Below are entries; output exactly the lines from the one with "### Step 3." to the one with "The same cell, functional, mesh", both included, and nothing else.

Data to examine
*** Block opens ***

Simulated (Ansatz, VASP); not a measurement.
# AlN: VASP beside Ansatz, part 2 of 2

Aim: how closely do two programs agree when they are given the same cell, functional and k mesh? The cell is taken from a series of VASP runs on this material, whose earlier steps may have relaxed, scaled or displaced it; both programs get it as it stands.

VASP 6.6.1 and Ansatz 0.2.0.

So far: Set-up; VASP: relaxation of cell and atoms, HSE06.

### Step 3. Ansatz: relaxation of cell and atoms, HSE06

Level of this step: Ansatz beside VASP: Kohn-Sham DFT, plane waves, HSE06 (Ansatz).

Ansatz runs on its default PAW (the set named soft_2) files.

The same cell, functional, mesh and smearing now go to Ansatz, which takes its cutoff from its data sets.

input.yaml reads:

*** Block closes ***

Expected answer
### Step 3. Ansatz: relaxation of cell and atoms, HSE06

Level of this step: Ansatz beside VASP: Kohn-Sham DFT, plane waves, HSE06 (Ansatz).

Ansatz runs on its default PAW (the set named soft_2) files.

The same cell, functional, mesh and smearing now go to Ansatz, which takes its cutoff from its data sets.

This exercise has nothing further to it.